§ ASSIGNED TASK: The listing that follows is to be repeated exactly.

++++++++++++++++++++
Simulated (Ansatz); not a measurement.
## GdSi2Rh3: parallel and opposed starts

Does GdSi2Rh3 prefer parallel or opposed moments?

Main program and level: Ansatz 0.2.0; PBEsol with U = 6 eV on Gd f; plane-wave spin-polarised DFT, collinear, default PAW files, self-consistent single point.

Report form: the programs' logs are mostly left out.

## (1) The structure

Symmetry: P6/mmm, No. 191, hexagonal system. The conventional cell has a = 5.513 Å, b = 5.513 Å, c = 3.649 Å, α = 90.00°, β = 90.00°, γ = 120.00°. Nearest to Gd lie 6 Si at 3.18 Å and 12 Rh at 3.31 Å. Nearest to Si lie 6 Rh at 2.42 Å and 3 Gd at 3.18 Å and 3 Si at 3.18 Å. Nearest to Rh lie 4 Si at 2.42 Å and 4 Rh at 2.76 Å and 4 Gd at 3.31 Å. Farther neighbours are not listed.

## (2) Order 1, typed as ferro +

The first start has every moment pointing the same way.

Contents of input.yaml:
++++++++++++++++++++

§ EXERCISE ANSWER:
Simulated (Ansatz); not a measurement.
## GdSi2Rh3: parallel and opposed starts

Does GdSi2Rh3 prefer parallel or opposed moments?

Main program and level: Ansatz 0.2.0; PBEsol with U = 6 eV on Gd f; plane-wave spin-polarised DFT, collinear, default PAW files, self-consistent single point.

Report form: the programs' logs are mostly left out.

## (1) The structure

Symmetry: P6/mmm, No. 191, hexagonal system. The conventional cell has a = 5.513 Å, b = 5.513 Å, c = 3.649 Å, α = 90.00°, β = 90.00°, γ = 120.00°. Nearest to Gd lie 6 Si at 3.18 Å and 12 Rh at 3.31 Å. Nearest to Si lie 6 Rh at 2.42 Å and 3 Gd at 3.18 Å and 3 Si at 3.18 Å. Nearest to Rh lie 4 Si at 2.42 Å and 4 Rh at 2.76 Å and 4 Gd at 3.31 Å. Farther neighbours are not listed.

## (2) Order 1, typed as ferro +

The first start has every moment pointing the same way.

Contents of input.yaml:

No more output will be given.